- [ACTIVITY]: Your answer must be the records below, reproduced exactly.

<<<<

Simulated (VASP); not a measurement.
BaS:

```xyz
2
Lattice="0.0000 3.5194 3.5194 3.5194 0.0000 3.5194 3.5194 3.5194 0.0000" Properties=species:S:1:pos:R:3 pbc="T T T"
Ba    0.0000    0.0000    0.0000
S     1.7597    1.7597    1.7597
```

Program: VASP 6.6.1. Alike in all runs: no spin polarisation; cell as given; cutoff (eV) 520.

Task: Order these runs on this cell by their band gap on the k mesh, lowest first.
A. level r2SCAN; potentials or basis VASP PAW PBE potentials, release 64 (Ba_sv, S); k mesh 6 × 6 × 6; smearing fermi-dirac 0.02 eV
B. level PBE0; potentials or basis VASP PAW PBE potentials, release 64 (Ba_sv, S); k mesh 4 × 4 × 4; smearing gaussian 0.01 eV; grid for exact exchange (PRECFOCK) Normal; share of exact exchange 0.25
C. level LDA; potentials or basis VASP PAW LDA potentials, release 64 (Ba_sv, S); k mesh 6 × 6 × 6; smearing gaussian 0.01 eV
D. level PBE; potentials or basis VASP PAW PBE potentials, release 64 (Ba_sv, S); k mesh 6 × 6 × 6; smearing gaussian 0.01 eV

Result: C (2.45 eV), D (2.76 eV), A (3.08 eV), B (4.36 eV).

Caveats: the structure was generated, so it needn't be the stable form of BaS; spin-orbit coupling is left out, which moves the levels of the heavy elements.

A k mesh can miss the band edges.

>>>>

- [EXERCISE RESPONSE]:
Simulated (VASP); not a measurement.
BaS:

```xyz
2
Lattice="0.0000 3.5194 3.5194 3.5194 0.0000 3.5194 3.5194 3.5194 0.0000" Properties=species:S:1:pos:R:3 pbc="T T T"
Ba    0.0000    0.0000    0.0000
S     1.7597    1.7597    1.7597
```

Program: VASP 6.6.1. Alike in all runs: no spin polarisation; cell as given; cutoff (eV) 520.

Task: Order these runs on this cell by their band gap on the k mesh, lowest first.
A. level r2SCAN; potentials or basis VASP PAW PBE potentials, release 64 (Ba_sv, S); k mesh 6 × 6 × 6; smearing fermi-dirac 0.02 eV
B. level PBE0; potentials or basis VASP PAW PBE potentials, release 64 (Ba_sv, S); k mesh 4 × 4 × 4; smearing gaussian 0.01 eV; grid for exact exchange (PRECFOCK) Normal; share of exact exchange 0.25
C. level LDA; potentials or basis VASP PAW LDA potentials, release 64 (Ba_sv, S); k mesh 6 × 6 × 6; smearing gaussian 0.01 eV
D. level PBE; potentials or basis VASP PAW PBE potentials, release 64 (Ba_sv, S); k mesh 6 × 6 × 6; smearing gaussian 0.01 eV

Result: C (2.45 eV), D (2.76 eV), A (3.08 eV), B (4.36 eV).

Caveats: the structure was generated, so it needn't be the stable form of BaS; spin-orbit coupling is left out, which moves the levels of the heavy elements.

A k mesh can miss the band edges.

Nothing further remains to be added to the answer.